*** Block opens ***

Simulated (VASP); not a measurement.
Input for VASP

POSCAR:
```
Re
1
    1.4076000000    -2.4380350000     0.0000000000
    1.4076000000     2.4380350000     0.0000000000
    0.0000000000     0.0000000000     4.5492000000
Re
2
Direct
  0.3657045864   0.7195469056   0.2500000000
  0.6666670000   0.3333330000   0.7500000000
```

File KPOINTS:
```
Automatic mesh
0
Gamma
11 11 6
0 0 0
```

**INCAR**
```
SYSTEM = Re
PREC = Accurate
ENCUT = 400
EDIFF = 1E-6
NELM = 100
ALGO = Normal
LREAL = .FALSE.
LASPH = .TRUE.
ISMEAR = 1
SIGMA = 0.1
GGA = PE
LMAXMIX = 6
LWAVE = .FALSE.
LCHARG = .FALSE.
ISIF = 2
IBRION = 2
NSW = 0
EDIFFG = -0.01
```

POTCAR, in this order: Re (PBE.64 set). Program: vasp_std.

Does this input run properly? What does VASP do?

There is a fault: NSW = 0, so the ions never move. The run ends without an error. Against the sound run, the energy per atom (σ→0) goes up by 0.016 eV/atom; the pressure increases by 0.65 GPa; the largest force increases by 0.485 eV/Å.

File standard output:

*** Block closes ***

WORK ORDER: The lines above from the one containing "Does this input" through the one containing "There is a fault: NSW" are to be set down exactly, and no others.

PROBLEM SOLUTION:
Does this input run properly? What does VASP do?

There is a fault: NSW = 0, so the ions never move. The run ends without an error. Against the sound run, the energy per atom (σ→0) goes up by 0.016 eV/atom; the pressure increases by 0.65 GPa; the largest force increases by 0.485 eV/Å.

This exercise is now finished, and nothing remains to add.